★ ★ ★
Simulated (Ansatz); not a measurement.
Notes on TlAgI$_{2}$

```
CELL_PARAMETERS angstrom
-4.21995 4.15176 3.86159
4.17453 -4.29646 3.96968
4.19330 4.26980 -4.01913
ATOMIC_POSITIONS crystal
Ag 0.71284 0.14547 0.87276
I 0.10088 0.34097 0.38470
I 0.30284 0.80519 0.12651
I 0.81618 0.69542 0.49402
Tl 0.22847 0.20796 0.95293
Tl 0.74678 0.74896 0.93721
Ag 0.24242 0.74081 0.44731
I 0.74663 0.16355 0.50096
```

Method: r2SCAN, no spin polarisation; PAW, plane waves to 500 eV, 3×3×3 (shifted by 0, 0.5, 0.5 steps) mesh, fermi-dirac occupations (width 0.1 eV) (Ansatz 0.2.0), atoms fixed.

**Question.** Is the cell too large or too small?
★ ★ ★

> Exercise
Print the records again, exactly as they stand above.

> Task response
Simulated (Ansatz); not a measurement.
Notes on TlAgI$_{2}$

```
CELL_PARAMETERS angstrom
-4.21995 4.15176 3.86159
4.17453 -4.29646 3.96968
4.19330 4.26980 -4.01913
ATOMIC_POSITIONS crystal
Ag 0.71284 0.14547 0.87276
I 0.10088 0.34097 0.38470
I 0.30284 0.80519 0.12651
I 0.81618 0.69542 0.49402
Tl 0.22847 0.20796 0.95293
Tl 0.74678 0.74896 0.93721
Ag 0.24242 0.74081 0.44731
I 0.74663 0.16355 0.50096
```

Method: r2SCAN, no spin polarisation; PAW, plane waves to 500 eV, 3×3×3 (shifted by 0, 0.5, 0.5 steps) mesh, fermi-dirac occupations (width 0.1 eV) (Ansatz 0.2.0), atoms fixed.

**Question.** Is the cell too large or too small?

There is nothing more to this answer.